◆ **Work order**
The whole listing below is to be returned without alteration.

Data START

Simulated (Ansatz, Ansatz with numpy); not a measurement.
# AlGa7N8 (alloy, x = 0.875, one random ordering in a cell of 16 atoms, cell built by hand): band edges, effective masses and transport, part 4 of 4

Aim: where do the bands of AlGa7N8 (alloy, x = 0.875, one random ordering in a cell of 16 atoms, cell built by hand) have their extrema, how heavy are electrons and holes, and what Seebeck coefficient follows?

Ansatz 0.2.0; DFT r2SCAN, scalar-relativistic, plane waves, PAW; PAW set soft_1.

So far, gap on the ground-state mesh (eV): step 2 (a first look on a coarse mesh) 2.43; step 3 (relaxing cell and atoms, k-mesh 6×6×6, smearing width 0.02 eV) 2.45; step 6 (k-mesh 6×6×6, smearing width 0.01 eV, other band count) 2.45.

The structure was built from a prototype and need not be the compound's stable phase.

Data END

◆ **Your solution**
Simulated (Ansatz, Ansatz with numpy); not a measurement.
# AlGa7N8 (alloy, x = 0.875, one random ordering in a cell of 16 atoms, cell built by hand): band edges, effective masses and transport, part 4 of 4

Aim: where do the bands of AlGa7N8 (alloy, x = 0.875, one random ordering in a cell of 16 atoms, cell built by hand) have their extrema, how heavy are electrons and holes, and what Seebeck coefficient follows?

Ansatz 0.2.0; DFT r2SCAN, scalar-relativistic, plane waves, PAW; PAW set soft_1.

So far, gap on the ground-state mesh (eV): step 2 (a first look on a coarse mesh) 2.43; step 3 (relaxing cell and atoms, k-mesh 6×6×6, smearing width 0.02 eV) 2.45; step 6 (k-mesh 6×6×6, smearing width 0.01 eV, other band count) 2.45.

The structure was built from a prototype and need not be the compound's stable phase.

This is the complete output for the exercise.